• [Work item]: Until the line containing "### Step 5." has been reproduced, keep reproducing each line of the material below exactly, starting with the first.

• [Data under study]:
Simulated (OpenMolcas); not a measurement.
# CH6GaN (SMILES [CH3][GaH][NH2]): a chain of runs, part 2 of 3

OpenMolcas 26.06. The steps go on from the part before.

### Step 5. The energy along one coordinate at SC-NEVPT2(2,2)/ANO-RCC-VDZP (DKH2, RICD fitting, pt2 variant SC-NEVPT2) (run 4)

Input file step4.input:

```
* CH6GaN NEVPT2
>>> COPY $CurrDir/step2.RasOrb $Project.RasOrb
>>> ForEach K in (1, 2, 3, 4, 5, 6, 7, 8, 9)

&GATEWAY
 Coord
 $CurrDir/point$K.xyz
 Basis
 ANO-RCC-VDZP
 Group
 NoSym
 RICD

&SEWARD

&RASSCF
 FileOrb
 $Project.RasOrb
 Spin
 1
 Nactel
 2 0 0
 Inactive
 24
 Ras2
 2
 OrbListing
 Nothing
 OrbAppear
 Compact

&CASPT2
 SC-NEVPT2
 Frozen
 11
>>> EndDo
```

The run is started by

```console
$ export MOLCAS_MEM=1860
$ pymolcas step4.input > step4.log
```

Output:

• [Answer space]:
Simulated (OpenMolcas); not a measurement.
# CH6GaN (SMILES [CH3][GaH][NH2]): a chain of runs, part 2 of 3

OpenMolcas 26.06. The steps go on from the part before.

### Step 5. The energy along one coordinate at SC-NEVPT2(2,2)/ANO-RCC-VDZP (DKH2, RICD fitting, pt2 variant SC-NEVPT2) (run 4)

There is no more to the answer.